● **Work item**
Transcribe every record verbatim.

● **Source information**
──────────────────────────────
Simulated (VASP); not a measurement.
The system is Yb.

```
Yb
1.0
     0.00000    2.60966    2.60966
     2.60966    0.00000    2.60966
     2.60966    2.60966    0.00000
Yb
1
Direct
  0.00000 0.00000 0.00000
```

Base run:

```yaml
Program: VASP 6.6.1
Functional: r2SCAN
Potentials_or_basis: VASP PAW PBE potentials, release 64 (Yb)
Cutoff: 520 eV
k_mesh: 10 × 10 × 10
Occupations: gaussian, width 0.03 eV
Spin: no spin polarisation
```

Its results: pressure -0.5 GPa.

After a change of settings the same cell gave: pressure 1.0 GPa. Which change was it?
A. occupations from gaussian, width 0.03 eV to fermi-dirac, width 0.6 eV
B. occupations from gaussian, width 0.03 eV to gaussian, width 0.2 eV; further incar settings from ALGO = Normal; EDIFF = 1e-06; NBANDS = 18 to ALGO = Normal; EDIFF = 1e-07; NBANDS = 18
──────────────────────────────

● **Response**
Simulated (VASP); not a measurement.
The system is Yb.

```
Yb
1.0
     0.00000    2.60966    2.60966
     2.60966    0.00000    2.60966
     2.60966    2.60966    0.00000
Yb
1
Direct
  0.00000 0.00000 0.00000
```

Base run:

```yaml
Program: VASP 6.6.1
Functional: r2SCAN
Potentials_or_basis: VASP PAW PBE potentials, release 64 (Yb)
Cutoff: 520 eV
k_mesh: 10 × 10 × 10
Occupations: gaussian, width 0.03 eV
Spin: no spin polarisation
```

Its results: pressure -0.5 GPa.

After a change of settings the same cell gave: pressure 1.0 GPa. Which change was it?
A. occupations from gaussian, width 0.03 eV to fermi-dirac, width 0.6 eV
B. occupations from gaussian, width 0.03 eV to gaussian, width 0.2 eV; further incar settings from ALGO = Normal; EDIFF = 1e-06; NBANDS = 18 to ALGO = Normal; EDIFF = 1e-07; NBANDS = 18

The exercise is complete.